● **ACTIVITY**: Find the line in the entries below that contains "## Swapping elements in the structure of InAs". Repeat it exactly, and every line after it through the line that contains "0.3333 | 0.8750 |".

──────── GIVEN ENTRIES ────────
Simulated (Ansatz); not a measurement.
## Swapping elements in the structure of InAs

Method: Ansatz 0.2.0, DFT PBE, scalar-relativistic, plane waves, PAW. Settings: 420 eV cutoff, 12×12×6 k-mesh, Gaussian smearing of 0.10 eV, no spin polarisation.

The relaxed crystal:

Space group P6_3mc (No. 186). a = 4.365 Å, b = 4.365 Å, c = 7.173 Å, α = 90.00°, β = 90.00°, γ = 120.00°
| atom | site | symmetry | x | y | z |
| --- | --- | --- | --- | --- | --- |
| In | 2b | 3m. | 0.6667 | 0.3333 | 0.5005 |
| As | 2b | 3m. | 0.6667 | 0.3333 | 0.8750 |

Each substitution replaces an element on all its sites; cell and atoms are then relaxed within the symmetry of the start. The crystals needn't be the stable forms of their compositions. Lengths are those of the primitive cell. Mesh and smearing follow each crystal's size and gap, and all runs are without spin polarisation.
────────

● **EXERCISE ANSWER**:
## Swapping elements in the structure of InAs

Method: Ansatz 0.2.0, DFT PBE, scalar-relativistic, plane waves, PAW. Settings: 420 eV cutoff, 12×12×6 k-mesh, Gaussian smearing of 0.10 eV, no spin polarisation.

The relaxed crystal:

Space group P6_3mc (No. 186). a = 4.365 Å, b = 4.365 Å, c = 7.173 Å, α = 90.00°, β = 90.00°, γ = 120.00°
| atom | site | symmetry | x | y | z |
| --- | --- | --- | --- | --- | --- |
| In | 2b | 3m. | 0.6667 | 0.3333 | 0.5005 |
| As | 2b | 3m. | 0.6667 | 0.3333 | 0.8750 |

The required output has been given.